◆ Data under study:
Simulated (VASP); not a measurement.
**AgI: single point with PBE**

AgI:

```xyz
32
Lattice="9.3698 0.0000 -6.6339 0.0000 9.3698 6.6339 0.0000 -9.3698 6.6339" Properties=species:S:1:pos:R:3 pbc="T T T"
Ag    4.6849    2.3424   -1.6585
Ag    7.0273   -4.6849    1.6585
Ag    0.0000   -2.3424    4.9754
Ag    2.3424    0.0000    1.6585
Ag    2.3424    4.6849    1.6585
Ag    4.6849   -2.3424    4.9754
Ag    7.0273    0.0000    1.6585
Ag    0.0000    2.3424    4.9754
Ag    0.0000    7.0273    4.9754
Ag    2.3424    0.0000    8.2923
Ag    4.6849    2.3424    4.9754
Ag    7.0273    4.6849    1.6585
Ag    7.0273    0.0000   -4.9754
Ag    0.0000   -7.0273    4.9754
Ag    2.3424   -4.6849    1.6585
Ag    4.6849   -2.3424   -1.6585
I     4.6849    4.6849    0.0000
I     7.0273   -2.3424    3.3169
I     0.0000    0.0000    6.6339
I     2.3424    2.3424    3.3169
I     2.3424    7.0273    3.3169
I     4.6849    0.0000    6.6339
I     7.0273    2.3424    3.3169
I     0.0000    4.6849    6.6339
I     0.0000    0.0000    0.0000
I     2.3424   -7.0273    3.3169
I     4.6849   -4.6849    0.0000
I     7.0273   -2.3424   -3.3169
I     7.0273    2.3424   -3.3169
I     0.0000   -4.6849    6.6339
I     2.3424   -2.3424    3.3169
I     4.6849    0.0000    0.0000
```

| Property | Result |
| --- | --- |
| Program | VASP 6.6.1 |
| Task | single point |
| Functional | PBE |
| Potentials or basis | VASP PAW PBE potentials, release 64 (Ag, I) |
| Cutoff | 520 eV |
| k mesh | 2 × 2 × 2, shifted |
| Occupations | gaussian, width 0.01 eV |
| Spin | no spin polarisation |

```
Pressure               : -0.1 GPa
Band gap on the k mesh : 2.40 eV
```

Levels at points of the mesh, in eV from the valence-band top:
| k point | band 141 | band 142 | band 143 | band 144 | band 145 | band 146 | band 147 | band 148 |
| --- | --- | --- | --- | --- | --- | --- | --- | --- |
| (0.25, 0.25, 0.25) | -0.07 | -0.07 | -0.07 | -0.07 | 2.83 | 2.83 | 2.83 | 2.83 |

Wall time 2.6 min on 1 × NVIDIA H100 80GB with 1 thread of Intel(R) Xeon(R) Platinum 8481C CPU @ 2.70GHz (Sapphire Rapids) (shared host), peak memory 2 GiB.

◆ Activity:
Give back the records above exactly, limited to the lines between the one holding "VASP 6.6.1 |" and the one holding "2.83 | 2.83 | 2.83 |", inclusive.

◆ Task solution:
| Program | VASP 6.6.1 |
| Task | single point |
| Functional | PBE |
| Potentials or basis | VASP PAW PBE potentials, release 64 (Ag, I) |
| Cutoff | 520 eV |
| k mesh | 2 × 2 × 2, shifted |
| Occupations | gaussian, width 0.01 eV |
| Spin | no spin polarisation |

```
Pressure               : -0.1 GPa
Band gap on the k mesh : 2.40 eV
```

Levels at points of the mesh, in eV from the valence-band top:
| k point | band 141 | band 142 | band 143 | band 144 | band 145 | band 146 | band 147 | band 148 |
| --- | --- | --- | --- | --- | --- | --- | --- | --- |
| (0.25, 0.25, 0.25) | -0.07 | -0.07 | -0.07 | -0.07 | 2.83 | 2.83 | 2.83 | 2.83 |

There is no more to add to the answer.